###
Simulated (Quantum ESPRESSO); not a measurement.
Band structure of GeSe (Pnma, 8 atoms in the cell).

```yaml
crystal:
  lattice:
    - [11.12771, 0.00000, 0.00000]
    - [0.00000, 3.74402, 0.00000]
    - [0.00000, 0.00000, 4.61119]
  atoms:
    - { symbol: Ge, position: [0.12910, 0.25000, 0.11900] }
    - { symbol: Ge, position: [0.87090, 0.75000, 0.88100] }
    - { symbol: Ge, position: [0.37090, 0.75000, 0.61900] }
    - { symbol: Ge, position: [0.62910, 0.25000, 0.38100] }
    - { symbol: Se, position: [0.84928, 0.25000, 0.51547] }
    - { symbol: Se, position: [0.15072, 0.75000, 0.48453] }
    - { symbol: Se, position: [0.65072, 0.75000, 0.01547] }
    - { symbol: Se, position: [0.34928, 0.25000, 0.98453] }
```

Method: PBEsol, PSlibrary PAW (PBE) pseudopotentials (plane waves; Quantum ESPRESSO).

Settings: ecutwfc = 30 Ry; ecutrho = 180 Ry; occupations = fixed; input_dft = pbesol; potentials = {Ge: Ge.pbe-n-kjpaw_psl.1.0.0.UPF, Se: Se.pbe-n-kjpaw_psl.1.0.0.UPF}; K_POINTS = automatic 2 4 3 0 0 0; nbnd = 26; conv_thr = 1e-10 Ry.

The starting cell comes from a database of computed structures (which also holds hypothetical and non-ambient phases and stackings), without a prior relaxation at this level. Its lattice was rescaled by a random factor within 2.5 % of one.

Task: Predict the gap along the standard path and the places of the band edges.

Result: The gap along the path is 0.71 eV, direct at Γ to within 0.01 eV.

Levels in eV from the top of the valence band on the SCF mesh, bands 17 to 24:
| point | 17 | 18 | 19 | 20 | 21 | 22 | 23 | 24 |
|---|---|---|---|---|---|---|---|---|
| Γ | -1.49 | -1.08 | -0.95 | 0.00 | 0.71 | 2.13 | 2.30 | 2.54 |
###

> _ASSIGNMENT_
Could you write out, exactly as they stand, only the lines above that begin at the line with "Method: PBEsol, PSlibrary" and stop after the line with "Settings: ecutwfc = 30"?

> _ANSWER BOX_
Method: PBEsol, PSlibrary PAW (PBE) pseudopotentials (plane waves; Quantum ESPRESSO).

Settings: ecutwfc = 30 Ry; ecutrho = 180 Ry; occupations = fixed; input_dft = pbesol; potentials = {Ge: Ge.pbe-n-kjpaw_psl.1.0.0.UPF, Se: Se.pbe-n-kjpaw_psl.1.0.0.UPF}; K_POINTS = automatic 2 4 3 0 0 0; nbnd = 26; conv_thr = 1e-10 Ry.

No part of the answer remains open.